#### Work instruction
Set down every line of the data, unchanged and complete.

START Dataset content
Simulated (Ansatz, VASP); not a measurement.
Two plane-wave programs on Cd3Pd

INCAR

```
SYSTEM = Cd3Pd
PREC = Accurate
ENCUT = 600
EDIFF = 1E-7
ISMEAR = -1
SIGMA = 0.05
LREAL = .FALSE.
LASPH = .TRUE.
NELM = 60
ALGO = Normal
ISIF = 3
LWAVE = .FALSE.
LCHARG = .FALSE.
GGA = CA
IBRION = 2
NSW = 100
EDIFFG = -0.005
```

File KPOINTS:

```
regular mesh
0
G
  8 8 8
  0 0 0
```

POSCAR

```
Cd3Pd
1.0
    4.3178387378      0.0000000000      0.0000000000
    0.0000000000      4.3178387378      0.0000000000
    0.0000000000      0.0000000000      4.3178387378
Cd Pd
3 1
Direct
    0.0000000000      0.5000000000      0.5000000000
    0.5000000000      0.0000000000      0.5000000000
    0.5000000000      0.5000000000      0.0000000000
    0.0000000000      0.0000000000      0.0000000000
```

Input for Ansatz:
END Dataset content

#### Worked solution
Simulated (Ansatz, VASP); not a measurement.
Two plane-wave programs on Cd3Pd

INCAR

```
SYSTEM = Cd3Pd
PREC = Accurate
ENCUT = 600
EDIFF = 1E-7
ISMEAR = -1
SIGMA = 0.05
LREAL = .FALSE.
LASPH = .TRUE.
NELM = 60
ALGO = Normal
ISIF = 3
LWAVE = .FALSE.
LCHARG = .FALSE.
GGA = CA
IBRION = 2
NSW = 100
EDIFFG = -0.005
```

File KPOINTS:

```
regular mesh
0
G
  8 8 8
  0 0 0
```

POSCAR

```
Cd3Pd
1.0
    4.3178387378      0.0000000000      0.0000000000
    0.0000000000      4.3178387378      0.0000000000
    0.0000000000      0.0000000000      4.3178387378
Cd Pd
3 1
Direct
    0.0000000000      0.5000000000      0.5000000000
    0.5000000000      0.0000000000      0.5000000000
    0.5000000000      0.5000000000      0.0000000000
    0.0000000000      0.0000000000      0.0000000000
```

Input for Ansatz:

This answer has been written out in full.